**Task item**. Reproduce the entries exactly. Omit none of them.

**Dataset records**.
****************

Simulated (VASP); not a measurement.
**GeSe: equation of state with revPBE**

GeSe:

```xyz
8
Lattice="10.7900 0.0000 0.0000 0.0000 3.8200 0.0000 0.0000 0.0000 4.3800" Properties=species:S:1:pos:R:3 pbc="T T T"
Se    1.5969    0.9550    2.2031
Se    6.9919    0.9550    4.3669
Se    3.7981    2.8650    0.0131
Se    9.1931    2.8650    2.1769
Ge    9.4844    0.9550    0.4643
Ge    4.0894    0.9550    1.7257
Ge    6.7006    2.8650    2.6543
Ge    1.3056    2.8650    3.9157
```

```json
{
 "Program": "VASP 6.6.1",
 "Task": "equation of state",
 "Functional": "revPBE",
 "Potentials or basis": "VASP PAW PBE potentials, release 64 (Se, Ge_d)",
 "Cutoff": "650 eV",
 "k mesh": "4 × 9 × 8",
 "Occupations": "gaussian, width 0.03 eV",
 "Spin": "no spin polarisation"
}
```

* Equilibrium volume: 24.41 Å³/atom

****************

**Response area**.
Simulated (VASP); not a measurement.
**GeSe: equation of state with revPBE**

GeSe:

```xyz
8
Lattice="10.7900 0.0000 0.0000 0.0000 3.8200 0.0000 0.0000 0.0000 4.3800" Properties=species:S:1:pos:R:3 pbc="T T T"
Se    1.5969    0.9550    2.2031
Se    6.9919    0.9550    4.3669
Se    3.7981    2.8650    0.0131
Se    9.1931    2.8650    2.1769
Ge    9.4844    0.9550    0.4643
Ge    4.0894    0.9550    1.7257
Ge    6.7006    2.8650    2.6543
Ge    1.3056    2.8650    3.9157
```

```json
{
 "Program": "VASP 6.6.1",
 "Task": "equation of state",
 "Functional": "revPBE",
 "Potentials or basis": "VASP PAW PBE potentials, release 64 (Se, Ge_d)",
 "Cutoff": "650 eV",
 "k mesh": "4 × 9 × 8",
 "Occupations": "gaussian, width 0.03 eV",
 "Spin": "no spin polarisation"
}
```

* Equilibrium volume: 24.41 Å³/atom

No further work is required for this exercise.